= Beginning of Section =

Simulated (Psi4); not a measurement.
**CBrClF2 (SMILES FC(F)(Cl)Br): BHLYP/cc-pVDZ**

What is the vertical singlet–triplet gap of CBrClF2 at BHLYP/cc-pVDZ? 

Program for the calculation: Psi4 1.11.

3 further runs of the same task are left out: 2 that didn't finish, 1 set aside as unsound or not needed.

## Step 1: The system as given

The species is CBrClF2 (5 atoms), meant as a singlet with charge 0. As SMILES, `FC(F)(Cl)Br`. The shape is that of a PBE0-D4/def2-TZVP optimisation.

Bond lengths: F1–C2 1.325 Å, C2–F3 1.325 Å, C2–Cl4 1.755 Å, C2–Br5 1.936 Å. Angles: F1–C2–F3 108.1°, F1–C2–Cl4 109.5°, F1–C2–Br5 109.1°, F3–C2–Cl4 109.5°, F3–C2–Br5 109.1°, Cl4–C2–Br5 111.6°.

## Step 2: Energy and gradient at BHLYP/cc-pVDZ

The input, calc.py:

= End of Section =

Copy out the entire listing word for word. Keep every line as it is.

» Task result:
Simulated (Psi4); not a measurement.
**CBrClF2 (SMILES FC(F)(Cl)Br): BHLYP/cc-pVDZ**

What is the vertical singlet–triplet gap of CBrClF2 at BHLYP/cc-pVDZ? 

Program for the calculation: Psi4 1.11.

3 further runs of the same task are left out: 2 that didn't finish, 1 set aside as unsound or not needed.

## Step 1: The system as given

The species is CBrClF2 (5 atoms), meant as a singlet with charge 0. As SMILES, `FC(F)(Cl)Br`. The shape is that of a PBE0-D4/def2-TZVP optimisation.

Bond lengths: F1–C2 1.325 Å, C2–F3 1.325 Å, C2–Cl4 1.755 Å, C2–Br5 1.936 Å. Angles: F1–C2–F3 108.1°, F1–C2–Cl4 109.5°, F1–C2–Br5 109.1°, F3–C2–Cl4 109.5°, F3–C2–Br5 109.1°, Cl4–C2–Br5 111.6°.

## Step 2: Energy and gradient at BHLYP/cc-pVDZ

The input, calc.py:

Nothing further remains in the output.